> [Requirement]
Exactly the lines from the beginning of the material to the line with "shaken (PBEsol) |" are to be repeated, both ends included.

> [Information given]
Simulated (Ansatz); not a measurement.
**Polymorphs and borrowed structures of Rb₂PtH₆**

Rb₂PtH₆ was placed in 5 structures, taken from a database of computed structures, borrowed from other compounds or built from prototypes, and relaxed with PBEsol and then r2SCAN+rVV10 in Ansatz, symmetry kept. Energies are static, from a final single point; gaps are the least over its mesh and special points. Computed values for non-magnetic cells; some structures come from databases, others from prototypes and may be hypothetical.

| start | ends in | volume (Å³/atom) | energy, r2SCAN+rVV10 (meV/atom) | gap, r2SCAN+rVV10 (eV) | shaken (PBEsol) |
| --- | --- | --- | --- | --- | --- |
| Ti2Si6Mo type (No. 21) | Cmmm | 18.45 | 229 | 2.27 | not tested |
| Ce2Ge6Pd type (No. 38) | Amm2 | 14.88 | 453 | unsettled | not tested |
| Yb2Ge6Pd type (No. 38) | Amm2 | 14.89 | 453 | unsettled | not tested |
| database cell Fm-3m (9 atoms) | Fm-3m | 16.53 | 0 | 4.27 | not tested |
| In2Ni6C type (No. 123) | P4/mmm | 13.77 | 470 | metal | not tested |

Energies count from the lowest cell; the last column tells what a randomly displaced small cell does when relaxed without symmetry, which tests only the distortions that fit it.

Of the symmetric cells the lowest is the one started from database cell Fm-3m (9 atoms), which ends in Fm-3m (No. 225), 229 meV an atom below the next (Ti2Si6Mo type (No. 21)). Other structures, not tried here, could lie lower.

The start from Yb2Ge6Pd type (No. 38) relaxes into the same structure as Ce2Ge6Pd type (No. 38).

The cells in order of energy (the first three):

> [Written answer]
Simulated (Ansatz); not a measurement.
**Polymorphs and borrowed structures of Rb₂PtH₆**

Rb₂PtH₆ was placed in 5 structures, taken from a database of computed structures, borrowed from other compounds or built from prototypes, and relaxed with PBEsol and then r2SCAN+rVV10 in Ansatz, symmetry kept. Energies are static, from a final single point; gaps are the least over its mesh and special points. Computed values for non-magnetic cells; some structures come from databases, others from prototypes and may be hypothetical.

| start | ends in | volume (Å³/atom) | energy, r2SCAN+rVV10 (meV/atom) | gap, r2SCAN+rVV10 (eV) | shaken (PBEsol) |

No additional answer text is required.